Record set
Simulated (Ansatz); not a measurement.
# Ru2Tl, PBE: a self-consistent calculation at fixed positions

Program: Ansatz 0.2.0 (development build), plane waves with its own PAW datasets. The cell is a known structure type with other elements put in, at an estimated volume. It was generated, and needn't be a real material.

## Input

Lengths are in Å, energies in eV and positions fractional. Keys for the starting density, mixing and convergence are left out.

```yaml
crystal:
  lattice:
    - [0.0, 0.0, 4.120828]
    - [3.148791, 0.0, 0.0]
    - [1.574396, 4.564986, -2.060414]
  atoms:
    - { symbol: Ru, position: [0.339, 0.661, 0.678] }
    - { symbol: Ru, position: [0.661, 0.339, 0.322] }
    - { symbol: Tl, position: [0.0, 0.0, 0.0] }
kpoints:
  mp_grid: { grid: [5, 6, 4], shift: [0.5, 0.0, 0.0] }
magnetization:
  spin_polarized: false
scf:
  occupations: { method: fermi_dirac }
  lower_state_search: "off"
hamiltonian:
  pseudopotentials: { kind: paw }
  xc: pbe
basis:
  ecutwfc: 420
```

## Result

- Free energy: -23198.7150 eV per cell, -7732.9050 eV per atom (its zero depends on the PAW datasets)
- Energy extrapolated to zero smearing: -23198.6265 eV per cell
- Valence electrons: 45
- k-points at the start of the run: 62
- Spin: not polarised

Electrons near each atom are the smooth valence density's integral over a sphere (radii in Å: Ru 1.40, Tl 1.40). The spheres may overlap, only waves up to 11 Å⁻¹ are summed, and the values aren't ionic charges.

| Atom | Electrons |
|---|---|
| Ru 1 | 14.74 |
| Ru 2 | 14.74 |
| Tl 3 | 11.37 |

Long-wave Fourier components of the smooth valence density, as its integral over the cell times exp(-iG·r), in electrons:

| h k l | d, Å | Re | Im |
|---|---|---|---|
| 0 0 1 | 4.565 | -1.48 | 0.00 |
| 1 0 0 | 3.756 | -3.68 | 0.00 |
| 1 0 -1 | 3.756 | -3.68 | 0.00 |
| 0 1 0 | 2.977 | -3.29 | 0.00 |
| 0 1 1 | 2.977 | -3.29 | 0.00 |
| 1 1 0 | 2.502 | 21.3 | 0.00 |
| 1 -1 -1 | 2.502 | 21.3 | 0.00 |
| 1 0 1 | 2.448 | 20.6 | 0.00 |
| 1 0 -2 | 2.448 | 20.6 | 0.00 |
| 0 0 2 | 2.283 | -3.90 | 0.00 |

Assignment
From the first line of the entries above to the line with "-1 | 3.756 | -3.68 | 0.00 |", please return every line exactly, keeping both ends.

Answer box
Simulated (Ansatz); not a measurement.
# Ru2Tl, PBE: a self-consistent calculation at fixed positions

Program: Ansatz 0.2.0 (development build), plane waves with its own PAW datasets. The cell is a known structure type with other elements put in, at an estimated volume. It was generated, and needn't be a real material.

## Input

Lengths are in Å, energies in eV and positions fractional. Keys for the starting density, mixing and convergence are left out.

```yaml
crystal:
  lattice:
    - [0.0, 0.0, 4.120828]
    - [3.148791, 0.0, 0.0]
    - [1.574396, 4.564986, -2.060414]
  atoms:
    - { symbol: Ru, position: [0.339, 0.661, 0.678] }
    - { symbol: Ru, position: [0.661, 0.339, 0.322] }
    - { symbol: Tl, position: [0.0, 0.0, 0.0] }
kpoints:
  mp_grid: { grid: [5, 6, 4], shift: [0.5, 0.0, 0.0] }
magnetization:
  spin_polarized: false
scf:
  occupations: { method: fermi_dirac }
  lower_state_search: "off"
hamiltonian:
  pseudopotentials: { kind: paw }
  xc: pbe
basis:
  ecutwfc: 420
```

## Result

- Free energy: -23198.7150 eV per cell, -7732.9050 eV per atom (its zero depends on the PAW datasets)
- Energy extrapolated to zero smearing: -23198.6265 eV per cell
- Valence electrons: 45
- k-points at the start of the run: 62
- Spin: not polarised

Electrons near each atom are the smooth valence density's integral over a sphere (radii in Å: Ru 1.40, Tl 1.40). The spheres may overlap, only waves up to 11 Å⁻¹ are summed, and the values aren't ionic charges.

| Atom | Electrons |
|---|---|
| Ru 1 | 14.74 |
| Ru 2 | 14.74 |
| Tl 3 | 11.37 |

Long-wave Fourier components of the smooth valence density, as its integral over the cell times exp(-iG·r), in electrons:

| h k l | d, Å | Re | Im |
|---|---|---|---|
| 0 0 1 | 4.565 | -1.48 | 0.00 |
| 1 0 0 | 3.756 | -3.68 | 0.00 |
| 1 0 -1 | 3.756 | -3.68 | 0.00 |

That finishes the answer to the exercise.